__________

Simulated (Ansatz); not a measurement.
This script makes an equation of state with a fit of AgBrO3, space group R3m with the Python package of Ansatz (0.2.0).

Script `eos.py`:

__________

_Work request:_
Write the records out again so that each one matches the original exactly.

_Answer box:_
Simulated (Ansatz); not a measurement.
This script makes an equation of state with a fit of AgBrO3, space group R3m with the Python package of Ansatz (0.2.0).

Script `eos.py`:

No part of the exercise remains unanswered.